* Work request
Here are some entries. Repeat all of them exactly.

= Beginning of Section =
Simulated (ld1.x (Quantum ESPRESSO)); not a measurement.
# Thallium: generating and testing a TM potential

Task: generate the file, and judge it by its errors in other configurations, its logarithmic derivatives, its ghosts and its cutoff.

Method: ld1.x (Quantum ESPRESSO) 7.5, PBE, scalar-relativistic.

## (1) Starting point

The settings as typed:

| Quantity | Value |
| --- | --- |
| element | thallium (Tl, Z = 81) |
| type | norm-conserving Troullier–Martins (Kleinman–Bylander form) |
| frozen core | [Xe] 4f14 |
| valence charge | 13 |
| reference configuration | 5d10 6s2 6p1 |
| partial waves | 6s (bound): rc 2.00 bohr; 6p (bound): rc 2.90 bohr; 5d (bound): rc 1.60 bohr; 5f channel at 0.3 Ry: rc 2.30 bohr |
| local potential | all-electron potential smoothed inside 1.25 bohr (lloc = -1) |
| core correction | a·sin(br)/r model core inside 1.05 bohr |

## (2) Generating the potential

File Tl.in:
= End of Section =

* Task answer
Simulated (ld1.x (Quantum ESPRESSO)); not a measurement.
# Thallium: generating and testing a TM potential

Task: generate the file, and judge it by its errors in other configurations, its logarithmic derivatives, its ghosts and its cutoff.

Method: ld1.x (Quantum ESPRESSO) 7.5, PBE, scalar-relativistic.

## (1) Starting point

The settings as typed:

| Quantity | Value |
| --- | --- |
| element | thallium (Tl, Z = 81) |
| type | norm-conserving Troullier–Martins (Kleinman–Bylander form) |
| frozen core | [Xe] 4f14 |
| valence charge | 13 |
| reference configuration | 5d10 6s2 6p1 |
| partial waves | 6s (bound): rc 2.00 bohr; 6p (bound): rc 2.90 bohr; 5d (bound): rc 1.60 bohr; 5f channel at 0.3 Ry: rc 2.30 bohr |
| local potential | all-electron potential smoothed inside 1.25 bohr (lloc = -1) |
| core correction | a·sin(br)/r model core inside 1.05 bohr |

## (2) Generating the potential

File Tl.in:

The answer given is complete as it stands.